START Entries shown

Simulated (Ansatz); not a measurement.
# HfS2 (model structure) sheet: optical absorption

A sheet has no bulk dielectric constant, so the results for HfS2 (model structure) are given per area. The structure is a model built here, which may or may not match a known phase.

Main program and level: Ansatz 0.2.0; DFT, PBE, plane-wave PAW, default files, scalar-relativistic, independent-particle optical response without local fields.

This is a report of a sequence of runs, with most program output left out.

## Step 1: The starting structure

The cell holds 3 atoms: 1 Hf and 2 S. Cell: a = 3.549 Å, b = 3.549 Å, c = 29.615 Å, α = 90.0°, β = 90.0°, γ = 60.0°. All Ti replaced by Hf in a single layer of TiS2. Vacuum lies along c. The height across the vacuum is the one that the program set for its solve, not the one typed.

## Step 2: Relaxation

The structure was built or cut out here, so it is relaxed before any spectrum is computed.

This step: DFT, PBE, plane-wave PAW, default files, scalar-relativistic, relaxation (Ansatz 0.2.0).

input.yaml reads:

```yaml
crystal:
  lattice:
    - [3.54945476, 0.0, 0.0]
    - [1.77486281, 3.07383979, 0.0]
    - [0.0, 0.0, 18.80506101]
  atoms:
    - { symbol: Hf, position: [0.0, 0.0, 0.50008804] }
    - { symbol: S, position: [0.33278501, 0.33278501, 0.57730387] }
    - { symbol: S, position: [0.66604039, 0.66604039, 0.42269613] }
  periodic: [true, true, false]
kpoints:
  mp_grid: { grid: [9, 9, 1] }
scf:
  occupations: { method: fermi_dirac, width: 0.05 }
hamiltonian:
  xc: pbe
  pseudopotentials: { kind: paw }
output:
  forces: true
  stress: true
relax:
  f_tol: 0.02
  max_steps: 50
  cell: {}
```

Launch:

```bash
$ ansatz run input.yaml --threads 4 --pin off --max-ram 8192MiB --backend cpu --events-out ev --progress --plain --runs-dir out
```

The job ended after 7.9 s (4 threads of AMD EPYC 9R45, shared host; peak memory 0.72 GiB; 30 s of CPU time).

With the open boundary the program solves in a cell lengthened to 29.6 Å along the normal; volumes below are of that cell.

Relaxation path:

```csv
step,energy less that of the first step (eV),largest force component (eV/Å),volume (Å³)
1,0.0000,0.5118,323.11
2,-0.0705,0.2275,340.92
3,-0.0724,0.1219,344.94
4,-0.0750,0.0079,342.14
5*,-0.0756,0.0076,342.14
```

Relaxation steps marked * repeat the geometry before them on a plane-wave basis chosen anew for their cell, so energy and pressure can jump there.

END Entries shown

** Work order **
Above are the records; repeat exactly the lines from the one holding "This is a report" down to the one holding "## Step 1: The starting structure", end lines included.

** Written answer **
This is a report of a sequence of runs, with most program output left out.

## Step 1: The starting structure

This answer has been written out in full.